**Work instruction:** Starting at the top of the entries below, print each line exactly until the line with "Wanted: spread of" has been printed too.

┌────────
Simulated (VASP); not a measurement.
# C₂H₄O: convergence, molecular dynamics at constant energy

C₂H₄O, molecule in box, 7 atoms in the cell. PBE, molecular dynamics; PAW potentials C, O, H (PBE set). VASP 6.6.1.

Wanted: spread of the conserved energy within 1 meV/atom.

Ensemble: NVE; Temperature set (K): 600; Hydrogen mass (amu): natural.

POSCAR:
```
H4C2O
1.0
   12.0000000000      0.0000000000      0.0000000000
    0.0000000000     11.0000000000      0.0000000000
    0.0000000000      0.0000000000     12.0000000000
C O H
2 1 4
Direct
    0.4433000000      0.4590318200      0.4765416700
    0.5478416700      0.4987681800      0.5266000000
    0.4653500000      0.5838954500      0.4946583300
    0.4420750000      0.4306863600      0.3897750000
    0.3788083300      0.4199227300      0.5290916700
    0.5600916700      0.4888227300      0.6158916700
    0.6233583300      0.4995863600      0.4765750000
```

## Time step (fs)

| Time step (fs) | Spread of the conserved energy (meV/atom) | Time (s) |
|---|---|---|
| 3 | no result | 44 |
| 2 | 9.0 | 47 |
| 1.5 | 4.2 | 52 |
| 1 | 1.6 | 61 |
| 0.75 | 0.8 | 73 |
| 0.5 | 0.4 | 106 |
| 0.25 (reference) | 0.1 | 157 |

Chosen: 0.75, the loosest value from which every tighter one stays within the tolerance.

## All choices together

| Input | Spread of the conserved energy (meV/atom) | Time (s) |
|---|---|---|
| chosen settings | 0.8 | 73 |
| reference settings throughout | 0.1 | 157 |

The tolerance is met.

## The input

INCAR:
└────────

**Written response:**
Simulated (VASP); not a measurement.
# C₂H₄O: convergence, molecular dynamics at constant energy

C₂H₄O, molecule in box, 7 atoms in the cell. PBE, molecular dynamics; PAW potentials C, O, H (PBE set). VASP 6.6.1.

Wanted: spread of the conserved energy within 1 meV/atom.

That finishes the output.